---------------
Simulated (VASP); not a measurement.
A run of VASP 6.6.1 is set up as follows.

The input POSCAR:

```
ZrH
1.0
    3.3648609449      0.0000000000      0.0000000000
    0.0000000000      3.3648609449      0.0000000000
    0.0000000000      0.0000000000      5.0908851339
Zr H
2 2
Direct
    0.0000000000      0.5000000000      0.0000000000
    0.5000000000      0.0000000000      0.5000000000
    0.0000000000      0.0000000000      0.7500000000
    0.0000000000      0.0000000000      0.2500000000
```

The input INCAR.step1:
---------------

# Requirement
Reproduce the records above with every character intact.

# Response box
Simulated (VASP); not a measurement.
A run of VASP 6.6.1 is set up as follows.

The input POSCAR:

```
ZrH
1.0
    3.3648609449      0.0000000000      0.0000000000
    0.0000000000      3.3648609449      0.0000000000
    0.0000000000      0.0000000000      5.0908851339
Zr H
2 2
Direct
    0.0000000000      0.5000000000      0.0000000000
    0.5000000000      0.0000000000      0.5000000000
    0.0000000000      0.0000000000      0.7500000000
    0.0000000000      0.0000000000      0.2500000000
```

The input INCAR.step1:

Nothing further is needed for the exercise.